Given entries
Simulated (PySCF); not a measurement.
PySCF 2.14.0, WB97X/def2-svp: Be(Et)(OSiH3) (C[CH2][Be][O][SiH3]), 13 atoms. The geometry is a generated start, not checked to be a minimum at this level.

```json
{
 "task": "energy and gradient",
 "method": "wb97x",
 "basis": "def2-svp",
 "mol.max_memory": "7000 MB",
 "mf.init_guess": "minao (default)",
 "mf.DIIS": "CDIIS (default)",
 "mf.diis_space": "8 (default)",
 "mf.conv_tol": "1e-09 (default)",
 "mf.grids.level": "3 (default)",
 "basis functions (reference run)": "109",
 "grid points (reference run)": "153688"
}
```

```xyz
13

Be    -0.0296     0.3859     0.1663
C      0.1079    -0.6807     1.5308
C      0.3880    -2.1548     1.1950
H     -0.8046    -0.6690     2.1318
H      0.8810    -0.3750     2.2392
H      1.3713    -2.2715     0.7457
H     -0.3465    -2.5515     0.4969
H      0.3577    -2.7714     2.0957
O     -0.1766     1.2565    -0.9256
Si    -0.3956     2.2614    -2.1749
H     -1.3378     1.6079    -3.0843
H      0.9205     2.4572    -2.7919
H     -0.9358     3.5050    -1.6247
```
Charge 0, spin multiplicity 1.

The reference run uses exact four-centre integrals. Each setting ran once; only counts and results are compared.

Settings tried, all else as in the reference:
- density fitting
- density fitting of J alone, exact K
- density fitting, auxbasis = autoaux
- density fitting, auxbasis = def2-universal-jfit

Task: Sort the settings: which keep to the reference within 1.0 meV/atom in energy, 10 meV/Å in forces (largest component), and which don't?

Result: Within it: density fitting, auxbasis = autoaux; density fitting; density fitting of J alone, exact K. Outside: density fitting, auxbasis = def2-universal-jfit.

Work task
Restate word for word the lines of the data above, starting at the line containing "Charge 0, spin multiplicity 1." and ending at the line containing "- density fitting, auxbasis = def2-universal-jfit", both included, and nothing more.

Answer section
Charge 0, spin multiplicity 1.

The reference run uses exact four-centre integrals. Each setting ran once; only counts and results are compared.

Settings tried, all else as in the reference:
- density fitting
- density fitting of J alone, exact K
- density fitting, auxbasis = autoaux
- density fitting, auxbasis = def2-universal-jfit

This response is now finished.